• **WORK ITEM**
Recreate the entire listing that appears below, exactly.

--- --- ---

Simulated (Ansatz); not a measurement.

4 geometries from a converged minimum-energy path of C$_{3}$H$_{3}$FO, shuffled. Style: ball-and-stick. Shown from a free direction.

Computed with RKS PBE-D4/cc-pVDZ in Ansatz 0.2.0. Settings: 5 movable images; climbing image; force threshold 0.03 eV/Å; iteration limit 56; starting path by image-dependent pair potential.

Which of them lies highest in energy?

--- --- ---

• **TASK RESPONSE**
Simulated (Ansatz); not a measurement.

4 geometries from a converged minimum-energy path of C$_{3}$H$_{3}$FO, shuffled. Style: ball-and-stick. Shown from a free direction.

Computed with RKS PBE-D4/cc-pVDZ in Ansatz 0.2.0. Settings: 5 movable images; climbing image; force threshold 0.03 eV/Å; iteration limit 56; starting path by image-dependent pair potential.

Which of them lies highest in energy?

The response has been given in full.